* Work request:
Please reproduce the entire listing, character for character.

[Supplied information Boundary: Start]
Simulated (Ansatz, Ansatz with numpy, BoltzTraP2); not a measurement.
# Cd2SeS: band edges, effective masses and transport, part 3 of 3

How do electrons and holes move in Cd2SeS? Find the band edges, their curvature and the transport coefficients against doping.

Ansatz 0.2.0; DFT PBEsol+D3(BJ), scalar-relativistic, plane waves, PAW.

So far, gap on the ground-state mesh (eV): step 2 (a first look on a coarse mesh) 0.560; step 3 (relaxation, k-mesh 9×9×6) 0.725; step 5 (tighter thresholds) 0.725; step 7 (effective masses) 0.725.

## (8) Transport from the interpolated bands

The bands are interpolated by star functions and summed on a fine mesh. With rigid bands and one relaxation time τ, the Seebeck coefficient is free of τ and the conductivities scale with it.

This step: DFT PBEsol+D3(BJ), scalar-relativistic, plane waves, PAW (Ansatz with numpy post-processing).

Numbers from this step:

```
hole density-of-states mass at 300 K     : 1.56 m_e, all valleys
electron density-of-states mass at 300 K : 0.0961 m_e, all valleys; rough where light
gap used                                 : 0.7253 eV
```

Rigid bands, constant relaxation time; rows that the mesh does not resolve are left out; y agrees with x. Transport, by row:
[Supplied information Boundary: End]

* Task result:
Simulated (Ansatz, Ansatz with numpy, BoltzTraP2); not a measurement.
# Cd2SeS: band edges, effective masses and transport, part 3 of 3

How do electrons and holes move in Cd2SeS? Find the band edges, their curvature and the transport coefficients against doping.

Ansatz 0.2.0; DFT PBEsol+D3(BJ), scalar-relativistic, plane waves, PAW.

So far, gap on the ground-state mesh (eV): step 2 (a first look on a coarse mesh) 0.560; step 3 (relaxation, k-mesh 9×9×6) 0.725; step 5 (tighter thresholds) 0.725; step 7 (effective masses) 0.725.

## (8) Transport from the interpolated bands

The bands are interpolated by star functions and summed on a fine mesh. With rigid bands and one relaxation time τ, the Seebeck coefficient is free of τ and the conductivities scale with it.

This step: DFT PBEsol+D3(BJ), scalar-relativistic, plane waves, PAW (Ansatz with numpy post-processing).

Numbers from this step:

```
hole density-of-states mass at 300 K     : 1.56 m_e, all valleys
electron density-of-states mass at 300 K : 0.0961 m_e, all valleys; rough where light
gap used                                 : 0.7253 eV
```

Rigid bands, constant relaxation time; rows that the mesh does not resolve are left out; y agrees with x. Transport, by row:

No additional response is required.